═══ Data shown

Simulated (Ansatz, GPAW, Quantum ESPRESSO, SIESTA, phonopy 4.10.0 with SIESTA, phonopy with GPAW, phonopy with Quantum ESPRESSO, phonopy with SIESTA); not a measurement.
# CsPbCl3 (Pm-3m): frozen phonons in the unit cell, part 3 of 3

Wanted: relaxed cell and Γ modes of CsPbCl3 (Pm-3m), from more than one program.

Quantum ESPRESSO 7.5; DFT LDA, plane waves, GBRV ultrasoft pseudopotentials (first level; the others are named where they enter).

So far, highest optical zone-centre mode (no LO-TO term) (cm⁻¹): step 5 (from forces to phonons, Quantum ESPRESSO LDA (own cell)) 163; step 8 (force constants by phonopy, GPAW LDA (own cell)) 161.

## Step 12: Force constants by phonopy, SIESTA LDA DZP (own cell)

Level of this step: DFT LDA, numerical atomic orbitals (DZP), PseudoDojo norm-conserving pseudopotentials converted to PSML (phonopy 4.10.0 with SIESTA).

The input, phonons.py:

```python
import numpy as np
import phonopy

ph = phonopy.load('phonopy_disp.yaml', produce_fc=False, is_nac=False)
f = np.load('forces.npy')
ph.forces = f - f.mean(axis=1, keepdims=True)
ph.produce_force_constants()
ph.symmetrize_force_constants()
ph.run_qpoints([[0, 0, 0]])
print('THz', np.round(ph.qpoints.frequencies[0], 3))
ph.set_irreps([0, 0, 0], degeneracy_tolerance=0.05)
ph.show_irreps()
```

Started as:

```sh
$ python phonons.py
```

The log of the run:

══════

> **Requirement**
Set the entries down again exactly, beginning with their first line and ending with the line that contains "So far, highest"; omit all other lines.

> **Exercise response**
Simulated (Ansatz, GPAW, Quantum ESPRESSO, SIESTA, phonopy 4.10.0 with SIESTA, phonopy with GPAW, phonopy with Quantum ESPRESSO, phonopy with SIESTA); not a measurement.
# CsPbCl3 (Pm-3m): frozen phonons in the unit cell, part 3 of 3

Wanted: relaxed cell and Γ modes of CsPbCl3 (Pm-3m), from more than one program.

Quantum ESPRESSO 7.5; DFT LDA, plane waves, GBRV ultrasoft pseudopotentials (first level; the others are named where they enter).

So far, highest optical zone-centre mode (no LO-TO term) (cm⁻¹): step 5 (from forces to phonons, Quantum ESPRESSO LDA (own cell)) 163; step 8 (force constants by phonopy, GPAW LDA (own cell)) 161.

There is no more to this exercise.